### ASSIGNMENT
Every entry must appear in the output exactly as it does here.

### DATA FOR REVIEW
[Start of Attachment]

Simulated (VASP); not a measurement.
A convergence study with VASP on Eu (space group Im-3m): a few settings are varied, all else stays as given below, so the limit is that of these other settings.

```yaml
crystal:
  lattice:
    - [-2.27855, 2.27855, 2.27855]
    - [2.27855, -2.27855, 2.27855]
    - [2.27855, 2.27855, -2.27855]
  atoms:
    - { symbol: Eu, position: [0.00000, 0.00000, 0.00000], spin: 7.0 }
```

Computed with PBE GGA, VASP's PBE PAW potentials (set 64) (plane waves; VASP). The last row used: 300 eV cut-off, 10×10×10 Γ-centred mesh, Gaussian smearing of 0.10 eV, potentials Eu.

[End of Attachment]

### WRITTEN SOLUTION
Simulated (VASP); not a measurement.
A convergence study with VASP on Eu (space group Im-3m): a few settings are varied, all else stays as given below, so the limit is that of these other settings.

```yaml
crystal:
  lattice:
    - [-2.27855, 2.27855, 2.27855]
    - [2.27855, -2.27855, 2.27855]
    - [2.27855, 2.27855, -2.27855]
  atoms:
    - { symbol: Eu, position: [0.00000, 0.00000, 0.00000], spin: 7.0 }
```

Computed with PBE GGA, VASP's PBE PAW potentials (set 64) (plane waves; VASP). The last row used: 300 eV cut-off, 10×10×10 Γ-centred mesh, Gaussian smearing of 0.10 eV, potentials Eu.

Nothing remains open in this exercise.